Available data below:
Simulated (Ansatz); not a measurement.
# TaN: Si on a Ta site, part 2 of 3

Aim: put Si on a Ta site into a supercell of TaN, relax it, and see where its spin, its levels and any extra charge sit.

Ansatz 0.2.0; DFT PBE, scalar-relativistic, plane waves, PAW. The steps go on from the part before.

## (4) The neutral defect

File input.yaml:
End of Available data.

• Brief: Print the records again, exactly as they stand above.

• Task output:
Simulated (Ansatz); not a measurement.
# TaN: Si on a Ta site, part 2 of 3

Aim: put Si on a Ta site into a supercell of TaN, relax it, and see where its spin, its levels and any extra charge sit.

Ansatz 0.2.0; DFT PBE, scalar-relativistic, plane waves, PAW. The steps go on from the part before.

## (4) The neutral defect

File input.yaml:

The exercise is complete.